▸ **Exercise**:
A verbatim transcript of the lines below, starting at the first and ending with the one that holds "Calculations: Ansatz (a", is what should be produced.

▸ **Material provided**:
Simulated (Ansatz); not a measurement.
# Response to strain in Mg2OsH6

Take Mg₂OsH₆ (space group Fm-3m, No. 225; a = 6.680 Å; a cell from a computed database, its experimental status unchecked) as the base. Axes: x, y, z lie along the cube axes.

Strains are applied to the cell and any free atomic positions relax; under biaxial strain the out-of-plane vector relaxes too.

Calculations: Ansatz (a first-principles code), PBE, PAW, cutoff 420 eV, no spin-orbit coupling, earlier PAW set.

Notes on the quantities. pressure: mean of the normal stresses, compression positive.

▸ **Task answer**:
Simulated (Ansatz); not a measurement.
# Response to strain in Mg2OsH6

Take Mg₂OsH₆ (space group Fm-3m, No. 225; a = 6.680 Å; a cell from a computed database, its experimental status unchecked) as the base. Axes: x, y, z lie along the cube axes.

Strains are applied to the cell and any free atomic positions relax; under biaxial strain the out-of-plane vector relaxes too.

Calculations: Ansatz (a first-principles code), PBE, PAW, cutoff 420 eV, no spin-orbit coupling, earlier PAW set.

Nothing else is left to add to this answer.